[Source material]:
# # # # #

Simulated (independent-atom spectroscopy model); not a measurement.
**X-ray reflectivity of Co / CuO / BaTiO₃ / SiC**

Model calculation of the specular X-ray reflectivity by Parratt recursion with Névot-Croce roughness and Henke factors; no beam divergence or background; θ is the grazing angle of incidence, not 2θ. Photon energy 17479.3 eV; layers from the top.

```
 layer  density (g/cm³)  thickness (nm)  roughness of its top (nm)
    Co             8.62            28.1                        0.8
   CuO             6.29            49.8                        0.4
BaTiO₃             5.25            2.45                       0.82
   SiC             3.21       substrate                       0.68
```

# # # # #

[Assignment]:
An exact copy of every record is needed, so retype them all.

[Your response]:
Simulated (independent-atom spectroscopy model); not a measurement.
**X-ray reflectivity of Co / CuO / BaTiO₃ / SiC**

Model calculation of the specular X-ray reflectivity by Parratt recursion with Névot-Croce roughness and Henke factors; no beam divergence or background; θ is the grazing angle of incidence, not 2θ. Photon energy 17479.3 eV; layers from the top.

```
 layer  density (g/cm³)  thickness (nm)  roughness of its top (nm)
    Co             8.62            28.1                        0.8
   CuO             6.29            49.8                        0.4
BaTiO₃             5.25            2.45                       0.82
   SiC             3.21       substrate                       0.68
```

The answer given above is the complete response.